■ DATA RECORDS:
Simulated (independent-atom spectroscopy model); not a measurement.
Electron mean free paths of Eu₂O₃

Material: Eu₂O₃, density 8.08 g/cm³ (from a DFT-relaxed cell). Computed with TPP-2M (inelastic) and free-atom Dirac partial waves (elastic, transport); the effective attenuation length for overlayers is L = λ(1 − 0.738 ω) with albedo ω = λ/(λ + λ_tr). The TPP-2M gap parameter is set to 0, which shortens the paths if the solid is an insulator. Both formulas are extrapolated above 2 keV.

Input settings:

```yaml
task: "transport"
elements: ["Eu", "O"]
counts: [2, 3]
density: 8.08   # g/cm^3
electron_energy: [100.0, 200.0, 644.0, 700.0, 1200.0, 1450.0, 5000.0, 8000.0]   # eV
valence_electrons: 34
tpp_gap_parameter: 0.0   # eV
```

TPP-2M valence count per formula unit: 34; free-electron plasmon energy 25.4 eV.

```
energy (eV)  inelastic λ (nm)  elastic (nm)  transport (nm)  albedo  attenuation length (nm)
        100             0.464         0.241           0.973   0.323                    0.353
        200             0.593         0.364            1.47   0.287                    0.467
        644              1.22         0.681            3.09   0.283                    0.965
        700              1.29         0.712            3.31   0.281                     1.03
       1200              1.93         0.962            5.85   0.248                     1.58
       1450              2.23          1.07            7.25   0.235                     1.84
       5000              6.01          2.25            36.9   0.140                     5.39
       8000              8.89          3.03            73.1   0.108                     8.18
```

■ WORK ORDER: The entries above, copied exactly, form the whole answer.

■ EXERCISE SOLUTION:
Simulated (independent-atom spectroscopy model); not a measurement.
Electron mean free paths of Eu₂O₃

Material: Eu₂O₃, density 8.08 g/cm³ (from a DFT-relaxed cell). Computed with TPP-2M (inelastic) and free-atom Dirac partial waves (elastic, transport); the effective attenuation length for overlayers is L = λ(1 − 0.738 ω) with albedo ω = λ/(λ + λ_tr). The TPP-2M gap parameter is set to 0, which shortens the paths if the solid is an insulator. Both formulas are extrapolated above 2 keV.

Input settings:

```yaml
task: "transport"
elements: ["Eu", "O"]
counts: [2, 3]
density: 8.08   # g/cm^3
electron_energy: [100.0, 200.0, 644.0, 700.0, 1200.0, 1450.0, 5000.0, 8000.0]   # eV
valence_electrons: 34
tpp_gap_parameter: 0.0   # eV
```

TPP-2M valence count per formula unit: 34; free-electron plasmon energy 25.4 eV.

```
energy (eV)  inelastic λ (nm)  elastic (nm)  transport (nm)  albedo  attenuation length (nm)
        100             0.464         0.241           0.973   0.323                    0.353
        200             0.593         0.364            1.47   0.287                    0.467
        644              1.22         0.681            3.09   0.283                    0.965
        700              1.29         0.712            3.31   0.281                     1.03
       1200              1.93         0.962            5.85   0.248                     1.58
       1450              2.23          1.07            7.25   0.235                     1.84
       5000              6.01          2.25            36.9   0.140                     5.39
       8000              8.89          3.03            73.1   0.108                     8.18
```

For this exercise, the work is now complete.